-- Extracted records --
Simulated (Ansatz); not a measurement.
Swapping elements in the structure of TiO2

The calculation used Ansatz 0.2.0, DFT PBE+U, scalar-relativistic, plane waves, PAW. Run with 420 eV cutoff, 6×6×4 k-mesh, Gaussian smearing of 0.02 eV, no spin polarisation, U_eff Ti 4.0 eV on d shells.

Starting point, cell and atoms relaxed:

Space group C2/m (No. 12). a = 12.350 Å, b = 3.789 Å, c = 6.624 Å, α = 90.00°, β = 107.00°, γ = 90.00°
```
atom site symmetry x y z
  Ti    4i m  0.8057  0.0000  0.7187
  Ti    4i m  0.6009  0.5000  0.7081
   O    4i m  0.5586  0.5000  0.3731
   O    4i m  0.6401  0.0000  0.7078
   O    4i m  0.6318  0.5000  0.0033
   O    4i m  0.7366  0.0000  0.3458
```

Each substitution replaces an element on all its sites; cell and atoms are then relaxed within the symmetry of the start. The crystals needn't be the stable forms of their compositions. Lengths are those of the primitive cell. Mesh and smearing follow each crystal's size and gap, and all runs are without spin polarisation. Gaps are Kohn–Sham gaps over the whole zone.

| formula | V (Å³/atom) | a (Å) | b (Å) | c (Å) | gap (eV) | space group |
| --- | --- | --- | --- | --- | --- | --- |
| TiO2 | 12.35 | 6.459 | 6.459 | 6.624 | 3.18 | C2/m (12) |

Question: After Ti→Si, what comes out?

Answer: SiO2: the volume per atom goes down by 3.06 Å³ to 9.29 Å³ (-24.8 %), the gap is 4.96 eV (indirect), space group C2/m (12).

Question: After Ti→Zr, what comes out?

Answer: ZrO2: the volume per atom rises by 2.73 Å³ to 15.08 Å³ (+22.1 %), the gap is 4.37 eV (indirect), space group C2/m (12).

-- Work instruction --
Transcribe the lines above between the line holding "C2/m (12) |" and the line holding "Question: After Ti→Zr, what comes out?", inclusive, exactly as they stand and with nothing added.

-- Exercise solution --
| TiO2 | 12.35 | 6.459 | 6.459 | 6.624 | 3.18 | C2/m (12) |

Question: After Ti→Si, what comes out?

Answer: SiO2: the volume per atom goes down by 3.06 Å³ to 9.29 Å³ (-24.8 %), the gap is 4.96 eV (indirect), space group C2/m (12).

Question: After Ti→Zr, what comes out?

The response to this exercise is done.